[ACTION ITEM]
Copy out each record below, exactly as given.

[DATASET]
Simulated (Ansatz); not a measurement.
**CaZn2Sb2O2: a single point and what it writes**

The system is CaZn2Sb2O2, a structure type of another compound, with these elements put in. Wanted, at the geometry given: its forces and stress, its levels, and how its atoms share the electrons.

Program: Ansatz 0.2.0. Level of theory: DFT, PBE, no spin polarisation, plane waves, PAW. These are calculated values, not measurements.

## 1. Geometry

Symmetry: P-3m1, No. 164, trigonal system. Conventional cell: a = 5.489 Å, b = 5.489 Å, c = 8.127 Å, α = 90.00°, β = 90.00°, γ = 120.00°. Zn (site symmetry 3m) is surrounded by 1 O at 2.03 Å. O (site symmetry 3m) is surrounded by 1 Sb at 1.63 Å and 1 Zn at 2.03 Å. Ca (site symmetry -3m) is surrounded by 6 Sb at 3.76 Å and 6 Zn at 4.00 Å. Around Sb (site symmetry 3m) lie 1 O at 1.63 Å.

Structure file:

[EXERCISE RESULT]
Simulated (Ansatz); not a measurement.
**CaZn2Sb2O2: a single point and what it writes**

The system is CaZn2Sb2O2, a structure type of another compound, with these elements put in. Wanted, at the geometry given: its forces and stress, its levels, and how its atoms share the electrons.

Program: Ansatz 0.2.0. Level of theory: DFT, PBE, no spin polarisation, plane waves, PAW. These are calculated values, not measurements.

## 1. Geometry

Symmetry: P-3m1, No. 164, trigonal system. Conventional cell: a = 5.489 Å, b = 5.489 Å, c = 8.127 Å, α = 90.00°, β = 90.00°, γ = 120.00°. Zn (site symmetry 3m) is surrounded by 1 O at 2.03 Å. O (site symmetry 3m) is surrounded by 1 Sb at 1.63 Å and 1 Zn at 2.03 Å. Ca (site symmetry -3m) is surrounded by 6 Sb at 3.76 Å and 6 Zn at 4.00 Å. Around Sb (site symmetry 3m) lie 1 O at 1.63 Å.

Structure file:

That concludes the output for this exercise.